Your task is to copy the lines of the data below from the line holding "A guess keeps" through the line holding "Problem. Does this", inclusive, exactly and with nothing added.

━━━━━━━━━━━━━━━━━━━━
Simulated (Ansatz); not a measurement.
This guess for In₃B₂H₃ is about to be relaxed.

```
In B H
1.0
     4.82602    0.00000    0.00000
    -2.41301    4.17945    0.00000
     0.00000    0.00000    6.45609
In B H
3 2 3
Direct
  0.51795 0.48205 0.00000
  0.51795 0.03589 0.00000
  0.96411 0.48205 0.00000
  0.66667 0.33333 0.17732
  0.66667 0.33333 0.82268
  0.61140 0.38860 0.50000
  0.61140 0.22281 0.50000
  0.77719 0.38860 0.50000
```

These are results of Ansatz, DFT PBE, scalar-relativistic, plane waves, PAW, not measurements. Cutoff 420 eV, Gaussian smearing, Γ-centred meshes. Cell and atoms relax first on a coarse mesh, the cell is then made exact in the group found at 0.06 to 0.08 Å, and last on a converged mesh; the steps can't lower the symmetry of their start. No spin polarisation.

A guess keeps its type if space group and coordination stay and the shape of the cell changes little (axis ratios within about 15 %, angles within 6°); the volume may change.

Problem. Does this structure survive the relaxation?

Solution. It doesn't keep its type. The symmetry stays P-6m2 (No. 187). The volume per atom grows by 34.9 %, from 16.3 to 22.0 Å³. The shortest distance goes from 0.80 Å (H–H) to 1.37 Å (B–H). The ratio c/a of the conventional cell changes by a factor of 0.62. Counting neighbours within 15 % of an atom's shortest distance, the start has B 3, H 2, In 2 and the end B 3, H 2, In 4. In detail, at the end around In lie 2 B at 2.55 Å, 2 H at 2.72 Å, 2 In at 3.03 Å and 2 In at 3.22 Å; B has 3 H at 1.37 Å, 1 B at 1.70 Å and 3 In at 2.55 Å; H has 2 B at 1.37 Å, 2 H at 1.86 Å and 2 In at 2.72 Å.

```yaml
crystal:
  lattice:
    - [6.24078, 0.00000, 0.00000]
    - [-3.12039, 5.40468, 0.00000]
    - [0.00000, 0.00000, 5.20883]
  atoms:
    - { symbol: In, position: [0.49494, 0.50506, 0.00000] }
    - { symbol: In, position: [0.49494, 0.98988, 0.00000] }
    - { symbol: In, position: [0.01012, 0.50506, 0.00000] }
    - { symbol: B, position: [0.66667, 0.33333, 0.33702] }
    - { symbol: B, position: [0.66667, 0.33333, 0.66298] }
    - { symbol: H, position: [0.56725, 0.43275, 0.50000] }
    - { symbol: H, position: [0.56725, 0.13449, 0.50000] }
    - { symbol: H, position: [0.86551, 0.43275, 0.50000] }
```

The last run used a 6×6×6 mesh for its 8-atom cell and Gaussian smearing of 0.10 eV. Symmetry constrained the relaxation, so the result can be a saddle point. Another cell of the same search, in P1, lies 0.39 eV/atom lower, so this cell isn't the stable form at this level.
━━━━━━━━━━━━━━━━━━━━

RESPONSE →
A guess keeps its type if space group and coordination stay and the shape of the cell changes little (axis ratios within about 15 %, angles within 6°); the volume may change.

Problem. Does this structure survive the relaxation?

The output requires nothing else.